* _ACTIVITY_
Given the material below, output exactly the lines from the line with "1.547 | Fm-3m | 0.00 | 10×10×10 |" to the line with "Pressures at which", both ends included, and no other lines.

* _RECORDED INFORMATION_
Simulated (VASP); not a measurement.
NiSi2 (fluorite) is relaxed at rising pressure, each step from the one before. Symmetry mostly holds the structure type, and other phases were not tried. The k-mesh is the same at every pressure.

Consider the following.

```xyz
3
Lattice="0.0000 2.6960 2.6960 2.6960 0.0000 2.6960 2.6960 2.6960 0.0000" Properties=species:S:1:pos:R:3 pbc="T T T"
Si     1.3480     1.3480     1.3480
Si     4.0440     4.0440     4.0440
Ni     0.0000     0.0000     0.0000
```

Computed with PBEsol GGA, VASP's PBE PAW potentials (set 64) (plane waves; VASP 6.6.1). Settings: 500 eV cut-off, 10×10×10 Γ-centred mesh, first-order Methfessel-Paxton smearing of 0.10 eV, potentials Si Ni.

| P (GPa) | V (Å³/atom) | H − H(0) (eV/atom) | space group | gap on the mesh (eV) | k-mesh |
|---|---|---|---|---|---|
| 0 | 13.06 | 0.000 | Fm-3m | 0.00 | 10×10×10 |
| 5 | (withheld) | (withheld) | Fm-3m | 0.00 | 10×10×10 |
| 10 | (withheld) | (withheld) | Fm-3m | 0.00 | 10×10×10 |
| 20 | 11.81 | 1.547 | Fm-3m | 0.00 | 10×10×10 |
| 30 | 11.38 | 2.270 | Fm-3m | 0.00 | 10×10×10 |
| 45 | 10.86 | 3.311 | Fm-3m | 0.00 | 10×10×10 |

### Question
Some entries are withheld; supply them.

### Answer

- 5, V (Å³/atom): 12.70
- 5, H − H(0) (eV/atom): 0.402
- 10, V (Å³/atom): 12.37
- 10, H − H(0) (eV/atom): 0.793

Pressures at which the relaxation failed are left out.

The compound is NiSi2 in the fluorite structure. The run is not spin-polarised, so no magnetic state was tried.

* _RESPONSE AREA_
| 20 | 11.81 | 1.547 | Fm-3m | 0.00 | 10×10×10 |
| 30 | 11.38 | 2.270 | Fm-3m | 0.00 | 10×10×10 |
| 45 | 10.86 | 3.311 | Fm-3m | 0.00 | 10×10×10 |

### Question
Some entries are withheld; supply them.

### Answer

- 5, V (Å³/atom): 12.70
- 5, H − H(0) (eV/atom): 0.402
- 10, V (Å³/atom): 12.37
- 10, H − H(0) (eV/atom): 0.793

Pressures at which the relaxation failed are left out.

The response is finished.